Work order -
The lines from the top of the data down to the line with "Aim: build the" should be repeated exactly, both ends included.

Record excerpts -
-- Opening Marker --

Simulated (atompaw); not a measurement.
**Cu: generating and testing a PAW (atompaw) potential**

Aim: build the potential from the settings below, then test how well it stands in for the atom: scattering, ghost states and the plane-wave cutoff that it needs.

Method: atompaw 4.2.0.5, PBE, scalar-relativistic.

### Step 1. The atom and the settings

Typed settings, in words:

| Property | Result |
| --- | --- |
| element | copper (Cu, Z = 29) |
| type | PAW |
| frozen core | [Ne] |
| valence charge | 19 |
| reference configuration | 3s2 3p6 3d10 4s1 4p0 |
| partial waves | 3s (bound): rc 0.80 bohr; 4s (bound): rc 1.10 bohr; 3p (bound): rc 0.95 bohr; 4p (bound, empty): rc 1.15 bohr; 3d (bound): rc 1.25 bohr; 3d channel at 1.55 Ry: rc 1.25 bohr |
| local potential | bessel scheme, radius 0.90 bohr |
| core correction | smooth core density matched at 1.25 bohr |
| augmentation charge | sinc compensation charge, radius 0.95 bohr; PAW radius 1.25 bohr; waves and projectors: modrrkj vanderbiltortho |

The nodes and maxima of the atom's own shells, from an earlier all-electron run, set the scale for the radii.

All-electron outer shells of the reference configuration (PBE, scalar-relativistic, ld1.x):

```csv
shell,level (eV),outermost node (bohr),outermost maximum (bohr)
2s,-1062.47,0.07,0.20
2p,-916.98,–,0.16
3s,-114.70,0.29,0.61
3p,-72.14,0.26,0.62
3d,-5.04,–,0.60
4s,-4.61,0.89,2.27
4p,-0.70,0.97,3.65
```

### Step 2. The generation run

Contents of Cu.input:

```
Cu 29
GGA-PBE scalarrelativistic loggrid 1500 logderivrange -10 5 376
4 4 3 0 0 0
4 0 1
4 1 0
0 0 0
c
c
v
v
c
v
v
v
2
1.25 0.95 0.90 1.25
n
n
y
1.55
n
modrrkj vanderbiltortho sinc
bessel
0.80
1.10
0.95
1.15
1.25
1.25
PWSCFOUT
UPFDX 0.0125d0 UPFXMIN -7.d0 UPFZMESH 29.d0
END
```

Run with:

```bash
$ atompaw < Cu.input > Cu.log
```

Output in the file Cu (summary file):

-- Closing Marker --

Answer box -
Simulated (atompaw); not a measurement.
**Cu: generating and testing a PAW (atompaw) potential**

Aim: build the potential from the settings below, then test how well it stands in for the atom: scattering, ghost states and the plane-wave cutoff that it needs.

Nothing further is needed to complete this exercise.